Where the records below show a line containing "spin–orbit coupling change**", start copying; end with the line containing "Atom numbers follow the list: Ge1, Se2.", and copy it too.

--- Data listing Enclosed Below ---

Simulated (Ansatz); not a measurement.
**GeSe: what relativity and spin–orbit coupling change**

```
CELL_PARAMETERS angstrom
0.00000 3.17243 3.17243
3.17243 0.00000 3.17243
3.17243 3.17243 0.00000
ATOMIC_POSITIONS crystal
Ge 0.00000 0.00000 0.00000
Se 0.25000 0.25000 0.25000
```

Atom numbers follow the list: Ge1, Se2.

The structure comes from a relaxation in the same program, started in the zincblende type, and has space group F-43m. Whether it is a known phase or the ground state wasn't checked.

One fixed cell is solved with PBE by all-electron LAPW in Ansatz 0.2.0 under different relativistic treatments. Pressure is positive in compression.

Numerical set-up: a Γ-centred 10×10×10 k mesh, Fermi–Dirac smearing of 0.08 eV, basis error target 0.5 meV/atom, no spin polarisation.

--- End of Enclosed Data listing ---

• [Exercise response]:
**GeSe: what relativity and spin–orbit coupling change**

```
CELL_PARAMETERS angstrom
0.00000 3.17243 3.17243
3.17243 0.00000 3.17243
3.17243 3.17243 0.00000
ATOMIC_POSITIONS crystal
Ge 0.00000 0.00000 0.00000
Se 0.25000 0.25000 0.25000
```

Atom numbers follow the list: Ge1, Se2.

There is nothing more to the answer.